# WORK ITEM
Write out exactly the lines from the first line of the records below through the line that contains "Random displacements of", and stop there.

# DATA FOR ANALYSIS
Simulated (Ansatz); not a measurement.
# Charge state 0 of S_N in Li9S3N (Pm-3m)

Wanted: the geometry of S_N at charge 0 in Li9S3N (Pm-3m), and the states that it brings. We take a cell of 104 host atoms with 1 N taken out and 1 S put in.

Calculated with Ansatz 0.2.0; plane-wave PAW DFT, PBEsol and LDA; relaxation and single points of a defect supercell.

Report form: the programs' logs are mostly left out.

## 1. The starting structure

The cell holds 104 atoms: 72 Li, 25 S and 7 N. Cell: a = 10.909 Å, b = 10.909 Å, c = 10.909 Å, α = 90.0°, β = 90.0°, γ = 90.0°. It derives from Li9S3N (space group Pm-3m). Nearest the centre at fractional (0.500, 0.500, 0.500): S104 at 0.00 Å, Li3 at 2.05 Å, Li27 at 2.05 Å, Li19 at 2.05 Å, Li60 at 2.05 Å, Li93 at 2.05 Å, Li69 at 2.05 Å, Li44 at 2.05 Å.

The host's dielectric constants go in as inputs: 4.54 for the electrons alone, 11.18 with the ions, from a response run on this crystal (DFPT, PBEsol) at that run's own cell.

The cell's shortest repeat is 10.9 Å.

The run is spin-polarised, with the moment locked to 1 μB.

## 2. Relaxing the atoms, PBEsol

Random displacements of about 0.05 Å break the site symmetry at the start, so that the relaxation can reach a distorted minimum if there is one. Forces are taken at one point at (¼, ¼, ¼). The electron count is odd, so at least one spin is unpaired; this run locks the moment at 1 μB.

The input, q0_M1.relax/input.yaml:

# REPLY
Simulated (Ansatz); not a measurement.
# Charge state 0 of S_N in Li9S3N (Pm-3m)

Wanted: the geometry of S_N at charge 0 in Li9S3N (Pm-3m), and the states that it brings. We take a cell of 104 host atoms with 1 N taken out and 1 S put in.

Calculated with Ansatz 0.2.0; plane-wave PAW DFT, PBEsol and LDA; relaxation and single points of a defect supercell.

Report form: the programs' logs are mostly left out.

## 1. The starting structure

The cell holds 104 atoms: 72 Li, 25 S and 7 N. Cell: a = 10.909 Å, b = 10.909 Å, c = 10.909 Å, α = 90.0°, β = 90.0°, γ = 90.0°. It derives from Li9S3N (space group Pm-3m). Nearest the centre at fractional (0.500, 0.500, 0.500): S104 at 0.00 Å, Li3 at 2.05 Å, Li27 at 2.05 Å, Li19 at 2.05 Å, Li60 at 2.05 Å, Li93 at 2.05 Å, Li69 at 2.05 Å, Li44 at 2.05 Å.

The host's dielectric constants go in as inputs: 4.54 for the electrons alone, 11.18 with the ions, from a response run on this crystal (DFPT, PBEsol) at that run's own cell.

The cell's shortest repeat is 10.9 Å.

The run is spin-polarised, with the moment locked to 1 μB.

## 2. Relaxing the atoms, PBEsol

Random displacements of about 0.05 Å break the site symmetry at the start, so that the relaxation can reach a distorted minimum if there is one. Forces are taken at one point at (¼, ¼, ¼). The electron count is odd, so at least one spin is unpaired; this run locks the moment at 1 μB.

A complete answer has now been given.